Requirement -
Repeat nothing but the lines below running from the one containing "CH₇ClOSi₂, SMILES O[SiH2]C[SiH2]Cl." to the one containing "Find the lowest pass out of the well at A.". Keep both end lines.

━━━━━━━━━━━━━━━━━━━━━━━━━━━━━━

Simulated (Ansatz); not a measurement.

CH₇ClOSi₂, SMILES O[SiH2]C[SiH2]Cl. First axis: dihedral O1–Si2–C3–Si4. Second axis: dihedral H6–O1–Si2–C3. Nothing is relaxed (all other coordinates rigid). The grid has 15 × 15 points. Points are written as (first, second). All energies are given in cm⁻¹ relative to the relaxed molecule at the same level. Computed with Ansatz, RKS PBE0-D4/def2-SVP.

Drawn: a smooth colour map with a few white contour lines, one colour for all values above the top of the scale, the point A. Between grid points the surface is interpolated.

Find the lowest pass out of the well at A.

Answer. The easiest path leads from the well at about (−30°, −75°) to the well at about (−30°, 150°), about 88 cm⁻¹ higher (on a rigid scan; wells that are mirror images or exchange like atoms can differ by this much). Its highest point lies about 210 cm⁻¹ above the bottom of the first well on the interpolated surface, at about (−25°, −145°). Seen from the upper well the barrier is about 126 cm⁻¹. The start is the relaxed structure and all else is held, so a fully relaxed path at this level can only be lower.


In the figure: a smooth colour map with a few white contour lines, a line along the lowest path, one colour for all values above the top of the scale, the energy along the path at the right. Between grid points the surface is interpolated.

━━━━━━━━━━━━━━━━━━━━━━━━━━━━━━

Result -
CH₇ClOSi₂, SMILES O[SiH2]C[SiH2]Cl. First axis: dihedral O1–Si2–C3–Si4. Second axis: dihedral H6–O1–Si2–C3. Nothing is relaxed (all other coordinates rigid). The grid has 15 × 15 points. Points are written as (first, second). All energies are given in cm⁻¹ relative to the relaxed molecule at the same level. Computed with Ansatz, RKS PBE0-D4/def2-SVP.

Drawn: a smooth colour map with a few white contour lines, one colour for all values above the top of the scale, the point A. Between grid points the surface is interpolated.

Find the lowest pass out of the well at A.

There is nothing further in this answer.